### WORK ITEM
Every entry, from first to last, is to be written out exactly.

### INFORMATION PROVIDED
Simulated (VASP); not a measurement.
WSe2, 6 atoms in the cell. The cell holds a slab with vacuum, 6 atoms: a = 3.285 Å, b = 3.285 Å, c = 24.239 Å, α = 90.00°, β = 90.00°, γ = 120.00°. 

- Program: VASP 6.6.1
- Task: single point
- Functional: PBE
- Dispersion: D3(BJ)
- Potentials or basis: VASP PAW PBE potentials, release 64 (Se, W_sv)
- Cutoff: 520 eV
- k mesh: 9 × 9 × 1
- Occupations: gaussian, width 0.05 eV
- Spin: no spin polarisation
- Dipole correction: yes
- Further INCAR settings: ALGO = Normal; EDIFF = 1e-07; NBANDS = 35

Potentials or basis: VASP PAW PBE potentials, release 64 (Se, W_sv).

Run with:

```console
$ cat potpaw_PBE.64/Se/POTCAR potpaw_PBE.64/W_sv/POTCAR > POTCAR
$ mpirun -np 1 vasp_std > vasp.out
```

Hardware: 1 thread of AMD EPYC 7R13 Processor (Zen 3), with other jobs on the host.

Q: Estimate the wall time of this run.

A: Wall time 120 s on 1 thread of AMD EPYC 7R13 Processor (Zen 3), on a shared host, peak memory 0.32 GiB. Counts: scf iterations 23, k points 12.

### PROBLEM SOLUTION
Simulated (VASP); not a measurement.
WSe2, 6 atoms in the cell. The cell holds a slab with vacuum, 6 atoms: a = 3.285 Å, b = 3.285 Å, c = 24.239 Å, α = 90.00°, β = 90.00°, γ = 120.00°. 

- Program: VASP 6.6.1
- Task: single point
- Functional: PBE
- Dispersion: D3(BJ)
- Potentials or basis: VASP PAW PBE potentials, release 64 (Se, W_sv)
- Cutoff: 520 eV
- k mesh: 9 × 9 × 1
- Occupations: gaussian, width 0.05 eV
- Spin: no spin polarisation
- Dipole correction: yes
- Further INCAR settings: ALGO = Normal; EDIFF = 1e-07; NBANDS = 35

Potentials or basis: VASP PAW PBE potentials, release 64 (Se, W_sv).

Run with:

```console
$ cat potpaw_PBE.64/Se/POTCAR potpaw_PBE.64/W_sv/POTCAR > POTCAR
$ mpirun -np 1 vasp_std > vasp.out
```

Hardware: 1 thread of AMD EPYC 7R13 Processor (Zen 3), with other jobs on the host.

Q: Estimate the wall time of this run.

A: Wall time 120 s on 1 thread of AMD EPYC 7R13 Processor (Zen 3), on a shared host, peak memory 0.32 GiB. Counts: scf iterations 23, k points 12.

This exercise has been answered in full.